__________________________________________________
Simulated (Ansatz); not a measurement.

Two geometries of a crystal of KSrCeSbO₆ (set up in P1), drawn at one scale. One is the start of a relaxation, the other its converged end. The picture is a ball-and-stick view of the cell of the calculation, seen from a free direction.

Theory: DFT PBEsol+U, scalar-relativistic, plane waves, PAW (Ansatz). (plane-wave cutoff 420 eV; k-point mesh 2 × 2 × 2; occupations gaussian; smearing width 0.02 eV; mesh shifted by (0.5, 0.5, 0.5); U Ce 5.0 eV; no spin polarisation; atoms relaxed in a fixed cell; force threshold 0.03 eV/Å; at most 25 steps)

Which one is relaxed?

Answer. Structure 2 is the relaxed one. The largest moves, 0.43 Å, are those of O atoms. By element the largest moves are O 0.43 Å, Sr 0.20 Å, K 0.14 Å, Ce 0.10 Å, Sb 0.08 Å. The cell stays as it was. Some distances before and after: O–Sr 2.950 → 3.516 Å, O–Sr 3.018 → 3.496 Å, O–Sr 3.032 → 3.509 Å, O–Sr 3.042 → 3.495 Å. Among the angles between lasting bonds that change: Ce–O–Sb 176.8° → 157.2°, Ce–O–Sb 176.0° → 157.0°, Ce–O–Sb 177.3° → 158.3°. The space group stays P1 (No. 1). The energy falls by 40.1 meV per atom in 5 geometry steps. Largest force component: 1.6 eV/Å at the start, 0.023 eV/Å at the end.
__________________________________________________

[ACTIVITY]: Transcribe each line of the data above, unaltered, from the one where "Two geometries of" appears to the one where "Which one is relaxed?" appears, inclusive of both.

[WRITTEN ANSWER]:
Two geometries of a crystal of KSrCeSbO₆ (set up in P1), drawn at one scale. One is the start of a relaxation, the other its converged end. The picture is a ball-and-stick view of the cell of the calculation, seen from a free direction.

Theory: DFT PBEsol+U, scalar-relativistic, plane waves, PAW (Ansatz). (plane-wave cutoff 420 eV; k-point mesh 2 × 2 × 2; occupations gaussian; smearing width 0.02 eV; mesh shifted by (0.5, 0.5, 0.5); U Ce 5.0 eV; no spin polarisation; atoms relaxed in a fixed cell; force threshold 0.03 eV/Å; at most 25 steps)

Which one is relaxed?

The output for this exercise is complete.